------------------------
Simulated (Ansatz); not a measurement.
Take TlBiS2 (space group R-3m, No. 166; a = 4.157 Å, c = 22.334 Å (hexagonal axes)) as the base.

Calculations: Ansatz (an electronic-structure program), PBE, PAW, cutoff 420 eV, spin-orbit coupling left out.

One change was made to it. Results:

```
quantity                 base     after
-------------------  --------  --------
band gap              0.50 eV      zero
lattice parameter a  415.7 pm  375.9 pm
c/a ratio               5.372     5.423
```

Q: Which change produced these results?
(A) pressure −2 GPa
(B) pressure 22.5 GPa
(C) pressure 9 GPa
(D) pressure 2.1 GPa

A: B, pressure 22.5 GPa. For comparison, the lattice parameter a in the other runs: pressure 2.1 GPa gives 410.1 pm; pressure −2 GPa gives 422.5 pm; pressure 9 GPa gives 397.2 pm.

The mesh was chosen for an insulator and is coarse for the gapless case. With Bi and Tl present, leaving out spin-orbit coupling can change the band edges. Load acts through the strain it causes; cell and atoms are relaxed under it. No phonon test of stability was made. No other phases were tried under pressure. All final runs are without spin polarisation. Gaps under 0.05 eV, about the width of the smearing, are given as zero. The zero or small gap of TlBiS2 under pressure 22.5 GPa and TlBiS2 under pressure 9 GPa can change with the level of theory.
------------------------

● **Brief**: Starting with the first line of the records, repeat every line up to and including the one containing "A: B, pressure", and nothing else.

● **Your response**:
Simulated (Ansatz); not a measurement.
Take TlBiS2 (space group R-3m, No. 166; a = 4.157 Å, c = 22.334 Å (hexagonal axes)) as the base.

Calculations: Ansatz (an electronic-structure program), PBE, PAW, cutoff 420 eV, spin-orbit coupling left out.

One change was made to it. Results:

```
quantity                 base     after
-------------------  --------  --------
band gap              0.50 eV      zero
lattice parameter a  415.7 pm  375.9 pm
c/a ratio               5.372     5.423
```

Q: Which change produced these results?
(A) pressure −2 GPa
(B) pressure 22.5 GPa
(C) pressure 9 GPa
(D) pressure 2.1 GPa

A: B, pressure 22.5 GPa. For comparison, the lattice parameter a in the other runs: pressure 2.1 GPa gives 410.1 pm; pressure −2 GPa gives 422.5 pm; pressure 9 GPa gives 397.2 pm.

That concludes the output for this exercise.